Provided records ▸
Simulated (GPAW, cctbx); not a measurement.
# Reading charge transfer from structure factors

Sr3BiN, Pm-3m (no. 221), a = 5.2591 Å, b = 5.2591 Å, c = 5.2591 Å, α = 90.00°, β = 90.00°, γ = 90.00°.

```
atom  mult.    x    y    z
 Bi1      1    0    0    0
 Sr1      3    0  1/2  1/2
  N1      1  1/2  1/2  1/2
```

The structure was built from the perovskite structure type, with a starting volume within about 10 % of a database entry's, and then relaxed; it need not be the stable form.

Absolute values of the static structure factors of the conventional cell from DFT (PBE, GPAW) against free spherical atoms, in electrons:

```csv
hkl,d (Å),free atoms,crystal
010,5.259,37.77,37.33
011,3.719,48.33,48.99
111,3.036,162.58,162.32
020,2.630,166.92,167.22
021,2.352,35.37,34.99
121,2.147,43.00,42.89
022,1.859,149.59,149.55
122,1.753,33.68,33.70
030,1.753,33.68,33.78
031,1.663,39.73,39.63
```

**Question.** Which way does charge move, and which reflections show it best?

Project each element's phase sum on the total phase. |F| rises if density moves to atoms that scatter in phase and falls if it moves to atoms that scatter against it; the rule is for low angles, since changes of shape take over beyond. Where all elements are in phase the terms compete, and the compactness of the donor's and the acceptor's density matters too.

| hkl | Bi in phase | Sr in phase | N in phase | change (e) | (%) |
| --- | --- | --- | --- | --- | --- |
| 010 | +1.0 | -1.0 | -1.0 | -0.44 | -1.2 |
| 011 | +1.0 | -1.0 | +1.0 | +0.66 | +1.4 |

Assignment ▸ Return all of the material precisely as written.

Answer area ▸
Simulated (GPAW, cctbx); not a measurement.
# Reading charge transfer from structure factors

Sr3BiN, Pm-3m (no. 221), a = 5.2591 Å, b = 5.2591 Å, c = 5.2591 Å, α = 90.00°, β = 90.00°, γ = 90.00°.

```
atom  mult.    x    y    z
 Bi1      1    0    0    0
 Sr1      3    0  1/2  1/2
  N1      1  1/2  1/2  1/2
```

The structure was built from the perovskite structure type, with a starting volume within about 10 % of a database entry's, and then relaxed; it need not be the stable form.

Absolute values of the static structure factors of the conventional cell from DFT (PBE, GPAW) against free spherical atoms, in electrons:

```csv
hkl,d (Å),free atoms,crystal
010,5.259,37.77,37.33
011,3.719,48.33,48.99
111,3.036,162.58,162.32
020,2.630,166.92,167.22
021,2.352,35.37,34.99
121,2.147,43.00,42.89
022,1.859,149.59,149.55
122,1.753,33.68,33.70
030,1.753,33.68,33.78
031,1.663,39.73,39.63
```

**Question.** Which way does charge move, and which reflections show it best?

Project each element's phase sum on the total phase. |F| rises if density moves to atoms that scatter in phase and falls if it moves to atoms that scatter against it; the rule is for low angles, since changes of shape take over beyond. Where all elements are in phase the terms compete, and the compactness of the donor's and the acceptor's density matters too.

| hkl | Bi in phase | Sr in phase | N in phase | change (e) | (%) |
| --- | --- | --- | --- | --- | --- |
| 010 | +1.0 | -1.0 | -1.0 | -0.44 | -1.2 |
| 011 | +1.0 | -1.0 | +1.0 | +0.66 | +1.4 |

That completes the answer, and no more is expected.